Assignment: Exactly reproduce the lines from the top of the entries below through the line containing "# BaTiO3: O into a neighbouring O vacancy", with both ends included.

____________

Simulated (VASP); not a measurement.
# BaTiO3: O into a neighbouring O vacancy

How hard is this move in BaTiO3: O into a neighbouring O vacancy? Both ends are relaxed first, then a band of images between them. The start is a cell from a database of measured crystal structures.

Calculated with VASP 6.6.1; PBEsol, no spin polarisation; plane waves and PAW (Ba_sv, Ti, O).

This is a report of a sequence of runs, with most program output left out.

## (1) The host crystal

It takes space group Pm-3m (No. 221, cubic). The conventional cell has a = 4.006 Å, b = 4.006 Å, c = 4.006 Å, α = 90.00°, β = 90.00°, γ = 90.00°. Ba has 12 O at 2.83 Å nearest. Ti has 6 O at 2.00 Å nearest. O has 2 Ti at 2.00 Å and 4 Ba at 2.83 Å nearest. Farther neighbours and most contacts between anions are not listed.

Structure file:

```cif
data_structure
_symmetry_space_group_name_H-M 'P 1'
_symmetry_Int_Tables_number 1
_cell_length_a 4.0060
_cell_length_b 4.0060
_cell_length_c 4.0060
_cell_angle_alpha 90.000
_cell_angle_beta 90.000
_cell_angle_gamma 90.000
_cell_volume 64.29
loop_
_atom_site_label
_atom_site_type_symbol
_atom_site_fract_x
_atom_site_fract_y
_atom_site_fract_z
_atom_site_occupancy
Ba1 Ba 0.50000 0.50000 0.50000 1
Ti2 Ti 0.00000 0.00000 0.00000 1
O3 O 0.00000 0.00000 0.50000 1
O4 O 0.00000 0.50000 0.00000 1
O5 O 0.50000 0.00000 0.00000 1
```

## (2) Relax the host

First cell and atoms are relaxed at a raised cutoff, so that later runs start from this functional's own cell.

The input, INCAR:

____________

Written answer:
Simulated (VASP); not a measurement.
# BaTiO3: O into a neighbouring O vacancy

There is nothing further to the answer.